**EXERCISE**. What is needed is an exact copy of every record below.

**RECORD EXTRACTS**.
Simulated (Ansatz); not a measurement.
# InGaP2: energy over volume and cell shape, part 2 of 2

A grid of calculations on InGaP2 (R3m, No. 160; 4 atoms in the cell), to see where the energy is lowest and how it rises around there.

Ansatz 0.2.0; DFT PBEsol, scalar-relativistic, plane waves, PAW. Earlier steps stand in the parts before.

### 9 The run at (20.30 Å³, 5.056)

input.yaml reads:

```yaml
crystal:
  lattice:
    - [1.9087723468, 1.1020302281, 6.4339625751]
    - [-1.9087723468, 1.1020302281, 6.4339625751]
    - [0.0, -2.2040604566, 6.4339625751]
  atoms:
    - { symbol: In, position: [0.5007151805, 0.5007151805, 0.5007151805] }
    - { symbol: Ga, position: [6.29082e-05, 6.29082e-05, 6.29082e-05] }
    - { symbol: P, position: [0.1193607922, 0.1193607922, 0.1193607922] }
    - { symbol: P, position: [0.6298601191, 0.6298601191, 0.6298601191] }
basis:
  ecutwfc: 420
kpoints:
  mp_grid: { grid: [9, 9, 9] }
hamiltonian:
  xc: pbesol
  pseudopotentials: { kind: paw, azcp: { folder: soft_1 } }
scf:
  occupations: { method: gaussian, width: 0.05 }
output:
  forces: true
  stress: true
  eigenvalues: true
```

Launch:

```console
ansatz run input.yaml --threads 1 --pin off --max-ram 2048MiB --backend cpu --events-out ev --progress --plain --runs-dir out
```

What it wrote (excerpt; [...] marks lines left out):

**EXPECTED ANSWER**.
Simulated (Ansatz); not a measurement.
# InGaP2: energy over volume and cell shape, part 2 of 2

A grid of calculations on InGaP2 (R3m, No. 160; 4 atoms in the cell), to see where the energy is lowest and how it rises around there.

Ansatz 0.2.0; DFT PBEsol, scalar-relativistic, plane waves, PAW. Earlier steps stand in the parts before.

### 9 The run at (20.30 Å³, 5.056)

input.yaml reads:

```yaml
crystal:
  lattice:
    - [1.9087723468, 1.1020302281, 6.4339625751]
    - [-1.9087723468, 1.1020302281, 6.4339625751]
    - [0.0, -2.2040604566, 6.4339625751]
  atoms:
    - { symbol: In, position: [0.5007151805, 0.5007151805, 0.5007151805] }
    - { symbol: Ga, position: [6.29082e-05, 6.29082e-05, 6.29082e-05] }
    - { symbol: P, position: [0.1193607922, 0.1193607922, 0.1193607922] }
    - { symbol: P, position: [0.6298601191, 0.6298601191, 0.6298601191] }
basis:
  ecutwfc: 420
kpoints:
  mp_grid: { grid: [9, 9, 9] }
hamiltonian:
  xc: pbesol
  pseudopotentials: { kind: paw, azcp: { folder: soft_1 } }
scf:
  occupations: { method: gaussian, width: 0.05 }
output:
  forces: true
  stress: true
  eigenvalues: true
```

Launch:

```console
ansatz run input.yaml --threads 1 --pin off --max-ram 2048MiB --backend cpu --events-out ev --progress --plain --runs-dir out
```

What it wrote (excerpt; [...] marks lines left out):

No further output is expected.